▶ _Work item_: Return every line of the material exactly.

▶ _Information provided_:
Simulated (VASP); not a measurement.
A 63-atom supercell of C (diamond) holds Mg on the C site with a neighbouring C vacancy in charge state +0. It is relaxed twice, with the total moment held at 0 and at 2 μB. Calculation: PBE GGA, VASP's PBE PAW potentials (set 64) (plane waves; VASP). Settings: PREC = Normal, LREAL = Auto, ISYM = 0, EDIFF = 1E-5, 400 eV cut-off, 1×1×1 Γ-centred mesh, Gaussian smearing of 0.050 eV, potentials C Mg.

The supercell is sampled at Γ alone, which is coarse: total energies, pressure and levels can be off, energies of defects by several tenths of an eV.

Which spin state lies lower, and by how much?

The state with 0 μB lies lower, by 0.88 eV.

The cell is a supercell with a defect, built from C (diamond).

▶ _Response area_:
Simulated (VASP); not a measurement.
A 63-atom supercell of C (diamond) holds Mg on the C site with a neighbouring C vacancy in charge state +0. It is relaxed twice, with the total moment held at 0 and at 2 μB. Calculation: PBE GGA, VASP's PBE PAW potentials (set 64) (plane waves; VASP). Settings: PREC = Normal, LREAL = Auto, ISYM = 0, EDIFF = 1E-5, 400 eV cut-off, 1×1×1 Γ-centred mesh, Gaussian smearing of 0.050 eV, potentials C Mg.

The supercell is sampled at Γ alone, which is coarse: total energies, pressure and levels can be off, energies of defects by several tenths of an eV.

Which spin state lies lower, and by how much?

The state with 0 μB lies lower, by 0.88 eV.

The cell is a supercell with a defect, built from C (diamond).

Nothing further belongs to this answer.